Work instruction: Give back an exact copy of the lines below, from the first through the line with "Task: Which would"; please stop there.

------

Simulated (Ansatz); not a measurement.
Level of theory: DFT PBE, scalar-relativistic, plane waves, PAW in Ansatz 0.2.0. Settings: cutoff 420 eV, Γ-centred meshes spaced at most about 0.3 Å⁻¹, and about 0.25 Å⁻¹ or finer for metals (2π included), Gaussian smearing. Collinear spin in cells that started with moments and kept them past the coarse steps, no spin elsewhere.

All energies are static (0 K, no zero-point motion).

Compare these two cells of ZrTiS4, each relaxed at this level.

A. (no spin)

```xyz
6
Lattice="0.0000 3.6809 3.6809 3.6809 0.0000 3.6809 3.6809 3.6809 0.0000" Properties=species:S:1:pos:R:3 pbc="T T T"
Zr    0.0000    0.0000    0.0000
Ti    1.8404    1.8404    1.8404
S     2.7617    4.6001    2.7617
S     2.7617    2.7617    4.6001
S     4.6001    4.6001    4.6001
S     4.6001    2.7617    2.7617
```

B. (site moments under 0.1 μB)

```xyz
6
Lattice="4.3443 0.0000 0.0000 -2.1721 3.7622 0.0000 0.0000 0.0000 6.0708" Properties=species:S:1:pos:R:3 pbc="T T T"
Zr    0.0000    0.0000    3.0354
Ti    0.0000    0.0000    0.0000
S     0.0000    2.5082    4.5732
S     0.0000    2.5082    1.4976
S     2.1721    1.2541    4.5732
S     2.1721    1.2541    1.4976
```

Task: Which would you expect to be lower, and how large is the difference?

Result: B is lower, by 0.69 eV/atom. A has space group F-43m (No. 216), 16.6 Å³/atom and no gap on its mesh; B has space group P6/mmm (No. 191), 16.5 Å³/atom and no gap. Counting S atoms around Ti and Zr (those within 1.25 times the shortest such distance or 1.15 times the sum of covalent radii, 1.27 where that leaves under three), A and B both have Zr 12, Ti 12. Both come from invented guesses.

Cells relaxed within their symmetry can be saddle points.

------

Result:
Simulated (Ansatz); not a measurement.
Level of theory: DFT PBE, scalar-relativistic, plane waves, PAW in Ansatz 0.2.0. Settings: cutoff 420 eV, Γ-centred meshes spaced at most about 0.3 Å⁻¹, and about 0.25 Å⁻¹ or finer for metals (2π included), Gaussian smearing. Collinear spin in cells that started with moments and kept them past the coarse steps, no spin elsewhere.

All energies are static (0 K, no zero-point motion).

Compare these two cells of ZrTiS4, each relaxed at this level.

A. (no spin)

```xyz
6
Lattice="0.0000 3.6809 3.6809 3.6809 0.0000 3.6809 3.6809 3.6809 0.0000" Properties=species:S:1:pos:R:3 pbc="T T T"
Zr    0.0000    0.0000    0.0000
Ti    1.8404    1.8404    1.8404
S     2.7617    4.6001    2.7617
S     2.7617    2.7617    4.6001
S     4.6001    4.6001    4.6001
S     4.6001    2.7617    2.7617
```

B. (site moments under 0.1 μB)

```xyz
6
Lattice="4.3443 0.0000 0.0000 -2.1721 3.7622 0.0000 0.0000 0.0000 6.0708" Properties=species:S:1:pos:R:3 pbc="T T T"
Zr    0.0000    0.0000    3.0354
Ti    0.0000    0.0000    0.0000
S     0.0000    2.5082    4.5732
S     0.0000    2.5082    1.4976
S     2.1721    1.2541    4.5732
S     2.1721    1.2541    1.4976
```

Task: Which would you expect to be lower, and how large is the difference?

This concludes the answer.